The expected output is a verbatim reprint of the lines from the beginning of the data that follows through the line that contains "and input ival=0 not equal disk file ival=13".

::: Data supplied

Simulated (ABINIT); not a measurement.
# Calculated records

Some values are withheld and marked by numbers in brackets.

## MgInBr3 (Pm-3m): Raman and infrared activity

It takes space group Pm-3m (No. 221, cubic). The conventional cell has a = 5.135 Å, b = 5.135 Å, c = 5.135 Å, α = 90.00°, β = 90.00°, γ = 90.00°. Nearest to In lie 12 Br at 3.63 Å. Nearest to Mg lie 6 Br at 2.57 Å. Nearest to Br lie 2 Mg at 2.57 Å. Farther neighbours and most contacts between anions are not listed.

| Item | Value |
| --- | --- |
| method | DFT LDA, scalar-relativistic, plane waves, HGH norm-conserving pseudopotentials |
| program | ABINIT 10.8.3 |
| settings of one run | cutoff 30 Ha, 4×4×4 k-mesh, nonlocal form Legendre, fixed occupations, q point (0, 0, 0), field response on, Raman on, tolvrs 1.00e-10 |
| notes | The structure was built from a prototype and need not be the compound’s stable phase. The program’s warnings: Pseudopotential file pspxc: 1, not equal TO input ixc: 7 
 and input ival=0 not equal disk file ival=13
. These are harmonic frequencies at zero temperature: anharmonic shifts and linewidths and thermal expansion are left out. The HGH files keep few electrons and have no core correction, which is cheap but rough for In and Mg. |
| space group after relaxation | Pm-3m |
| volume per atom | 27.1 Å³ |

::::::

- [Answer area]
Simulated (ABINIT); not a measurement.
# Calculated records

Some values are withheld and marked by numbers in brackets.

## MgInBr3 (Pm-3m): Raman and infrared activity

It takes space group Pm-3m (No. 221, cubic). The conventional cell has a = 5.135 Å, b = 5.135 Å, c = 5.135 Å, α = 90.00°, β = 90.00°, γ = 90.00°. Nearest to In lie 12 Br at 3.63 Å. Nearest to Mg lie 6 Br at 2.57 Å. Nearest to Br lie 2 Mg at 2.57 Å. Farther neighbours and most contacts between anions are not listed.

| Item | Value |
| --- | --- |
| method | DFT LDA, scalar-relativistic, plane waves, HGH norm-conserving pseudopotentials |
| program | ABINIT 10.8.3 |
| settings of one run | cutoff 30 Ha, 4×4×4 k-mesh, nonlocal form Legendre, fixed occupations, q point (0, 0, 0), field response on, Raman on, tolvrs 1.00e-10 |
| notes | The structure was built from a prototype and need not be the compound’s stable phase. The program’s warnings: Pseudopotential file pspxc: 1, not equal TO input ixc: 7 
 and input ival=0 not equal disk file ival=13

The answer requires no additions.